== Provided information ==
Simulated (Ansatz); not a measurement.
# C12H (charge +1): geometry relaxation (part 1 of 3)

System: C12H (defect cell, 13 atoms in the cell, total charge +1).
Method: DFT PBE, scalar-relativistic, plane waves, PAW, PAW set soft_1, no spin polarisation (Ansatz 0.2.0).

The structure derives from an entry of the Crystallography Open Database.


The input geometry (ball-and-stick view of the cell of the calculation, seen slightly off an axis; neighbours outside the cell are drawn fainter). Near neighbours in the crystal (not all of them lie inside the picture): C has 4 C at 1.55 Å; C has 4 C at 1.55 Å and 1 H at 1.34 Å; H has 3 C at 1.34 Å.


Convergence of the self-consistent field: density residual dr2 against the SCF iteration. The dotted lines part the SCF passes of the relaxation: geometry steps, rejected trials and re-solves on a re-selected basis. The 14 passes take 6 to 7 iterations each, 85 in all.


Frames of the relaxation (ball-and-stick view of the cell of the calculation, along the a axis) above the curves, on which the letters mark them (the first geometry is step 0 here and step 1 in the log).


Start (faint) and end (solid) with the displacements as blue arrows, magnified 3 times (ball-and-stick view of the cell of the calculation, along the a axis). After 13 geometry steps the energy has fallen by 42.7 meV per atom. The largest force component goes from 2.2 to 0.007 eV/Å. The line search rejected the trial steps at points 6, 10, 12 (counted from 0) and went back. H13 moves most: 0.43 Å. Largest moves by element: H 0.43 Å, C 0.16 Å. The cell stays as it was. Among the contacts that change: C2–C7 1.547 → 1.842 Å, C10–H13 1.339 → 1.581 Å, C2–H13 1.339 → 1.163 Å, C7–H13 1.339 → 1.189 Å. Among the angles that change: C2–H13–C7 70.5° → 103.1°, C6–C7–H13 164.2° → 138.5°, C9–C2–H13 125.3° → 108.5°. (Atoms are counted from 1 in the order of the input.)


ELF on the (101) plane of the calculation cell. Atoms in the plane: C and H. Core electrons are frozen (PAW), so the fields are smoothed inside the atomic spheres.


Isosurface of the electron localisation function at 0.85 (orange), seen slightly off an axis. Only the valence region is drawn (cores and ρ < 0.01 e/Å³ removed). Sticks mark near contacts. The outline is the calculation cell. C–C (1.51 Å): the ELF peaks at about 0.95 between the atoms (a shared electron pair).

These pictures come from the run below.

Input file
===

#### Work item:
Find the line with "The structure derives" in the entries above. Retype it and each line after it, exactly, through the line with "The input geometry", and stop there.

#### Worked solution:
The structure derives from an entry of the Crystallography Open Database.


The input geometry (ball-and-stick view of the cell of the calculation, seen slightly off an axis; neighbours outside the cell are drawn fainter). Near neighbours in the crystal (not all of them lie inside the picture): C has 4 C at 1.55 Å; C has 4 C at 1.55 Å and 1 H at 1.34 Å; H has 3 C at 1.34 Å.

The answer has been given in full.